________
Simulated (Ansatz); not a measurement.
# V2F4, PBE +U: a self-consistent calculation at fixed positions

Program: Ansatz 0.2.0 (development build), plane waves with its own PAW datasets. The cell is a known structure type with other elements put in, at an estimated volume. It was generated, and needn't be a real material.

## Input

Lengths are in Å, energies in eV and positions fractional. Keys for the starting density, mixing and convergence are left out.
________

▶ **WORK TASK**
Please return all of the records exactly as they appear.

▶ **RESPONSE BOX**
Simulated (Ansatz); not a measurement.
# V2F4, PBE +U: a self-consistent calculation at fixed positions

Program: Ansatz 0.2.0 (development build), plane waves with its own PAW datasets. The cell is a known structure type with other elements put in, at an estimated volume. It was generated, and needn't be a real material.

## Input

Lengths are in Å, energies in eV and positions fractional. Keys for the starting density, mixing and convergence are left out.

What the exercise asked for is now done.